WORK ITEM> Copy every line of the material exactly as it stands.

DATA TO EXAMINE>
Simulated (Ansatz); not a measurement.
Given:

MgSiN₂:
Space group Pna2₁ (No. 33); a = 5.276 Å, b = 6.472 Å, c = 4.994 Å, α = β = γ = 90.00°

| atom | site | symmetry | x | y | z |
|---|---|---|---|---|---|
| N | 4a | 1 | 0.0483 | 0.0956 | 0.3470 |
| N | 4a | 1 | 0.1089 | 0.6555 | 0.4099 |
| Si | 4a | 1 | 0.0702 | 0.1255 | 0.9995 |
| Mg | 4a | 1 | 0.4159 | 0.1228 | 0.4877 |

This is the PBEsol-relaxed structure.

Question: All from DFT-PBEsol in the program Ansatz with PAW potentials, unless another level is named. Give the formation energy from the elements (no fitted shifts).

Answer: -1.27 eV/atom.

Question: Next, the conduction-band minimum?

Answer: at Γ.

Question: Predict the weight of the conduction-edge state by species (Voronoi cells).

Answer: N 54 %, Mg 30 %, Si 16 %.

WRITTEN RESPONSE>
Simulated (Ansatz); not a measurement.
Given:

MgSiN₂:
Space group Pna2₁ (No. 33); a = 5.276 Å, b = 6.472 Å, c = 4.994 Å, α = β = γ = 90.00°

| atom | site | symmetry | x | y | z |
|---|---|---|---|---|---|
| N | 4a | 1 | 0.0483 | 0.0956 | 0.3470 |
| N | 4a | 1 | 0.1089 | 0.6555 | 0.4099 |
| Si | 4a | 1 | 0.0702 | 0.1255 | 0.9995 |
| Mg | 4a | 1 | 0.4159 | 0.1228 | 0.4877 |

This is the PBEsol-relaxed structure.

Question: All from DFT-PBEsol in the program Ansatz with PAW potentials, unless another level is named. Give the formation energy from the elements (no fitted shifts).

Answer: -1.27 eV/atom.

Question: Next, the conduction-band minimum?

Answer: at Γ.

Question: Predict the weight of the conduction-edge state by species (Voronoi cells).

Answer: N 54 %, Mg 30 %, Si 16 %.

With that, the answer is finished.